MATERIAL SUPPLIED:
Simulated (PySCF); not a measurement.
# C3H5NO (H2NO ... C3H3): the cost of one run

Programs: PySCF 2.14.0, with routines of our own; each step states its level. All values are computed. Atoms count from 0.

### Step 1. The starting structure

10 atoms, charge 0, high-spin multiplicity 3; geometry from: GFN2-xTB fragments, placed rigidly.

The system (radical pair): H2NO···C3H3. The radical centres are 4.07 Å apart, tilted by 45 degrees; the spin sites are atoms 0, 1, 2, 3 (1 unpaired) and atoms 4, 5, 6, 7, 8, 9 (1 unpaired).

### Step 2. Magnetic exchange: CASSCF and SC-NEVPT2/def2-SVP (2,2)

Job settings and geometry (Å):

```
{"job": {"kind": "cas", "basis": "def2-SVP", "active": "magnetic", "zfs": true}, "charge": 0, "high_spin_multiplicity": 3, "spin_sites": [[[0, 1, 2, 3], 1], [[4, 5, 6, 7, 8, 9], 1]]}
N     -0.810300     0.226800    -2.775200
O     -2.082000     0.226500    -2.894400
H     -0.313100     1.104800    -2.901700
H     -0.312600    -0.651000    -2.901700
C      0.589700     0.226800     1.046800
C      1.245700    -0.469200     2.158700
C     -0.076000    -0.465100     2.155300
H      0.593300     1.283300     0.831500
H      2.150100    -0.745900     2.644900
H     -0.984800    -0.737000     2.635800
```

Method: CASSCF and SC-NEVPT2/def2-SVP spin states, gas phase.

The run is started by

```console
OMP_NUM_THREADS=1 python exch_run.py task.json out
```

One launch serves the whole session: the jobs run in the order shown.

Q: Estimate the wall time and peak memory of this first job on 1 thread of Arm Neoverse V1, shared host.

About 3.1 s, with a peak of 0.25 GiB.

WORK ITEM: Return only the lines from the beginning of the material up to and including the line with "Q: Estimate the", exactly as written.

EXERCISE SOLUTION:
Simulated (PySCF); not a measurement.
# C3H5NO (H2NO ... C3H3): the cost of one run

Programs: PySCF 2.14.0, with routines of our own; each step states its level. All values are computed. Atoms count from 0.

### Step 1. The starting structure

10 atoms, charge 0, high-spin multiplicity 3; geometry from: GFN2-xTB fragments, placed rigidly.

The system (radical pair): H2NO···C3H3. The radical centres are 4.07 Å apart, tilted by 45 degrees; the spin sites are atoms 0, 1, 2, 3 (1 unpaired) and atoms 4, 5, 6, 7, 8, 9 (1 unpaired).

### Step 2. Magnetic exchange: CASSCF and SC-NEVPT2/def2-SVP (2,2)

Job settings and geometry (Å):

```
{"job": {"kind": "cas", "basis": "def2-SVP", "active": "magnetic", "zfs": true}, "charge": 0, "high_spin_multiplicity": 3, "spin_sites": [[[0, 1, 2, 3], 1], [[4, 5, 6, 7, 8, 9], 1]]}
N     -0.810300     0.226800    -2.775200
O     -2.082000     0.226500    -2.894400
H     -0.313100     1.104800    -2.901700
H     -0.312600    -0.651000    -2.901700
C      0.589700     0.226800     1.046800
C      1.245700    -0.469200     2.158700
C     -0.076000    -0.465100     2.155300
H      0.593300     1.283300     0.831500
H      2.150100    -0.745900     2.644900
H     -0.984800    -0.737000     2.635800
```

Method: CASSCF and SC-NEVPT2/def2-SVP spin states, gas phase.

The run is started by

```console
OMP_NUM_THREADS=1 python exch_run.py task.json out
```

One launch serves the whole session: the jobs run in the order shown.

Q: Estimate the wall time and peak memory of this first job on 1 thread of Arm Neoverse V1, shared host.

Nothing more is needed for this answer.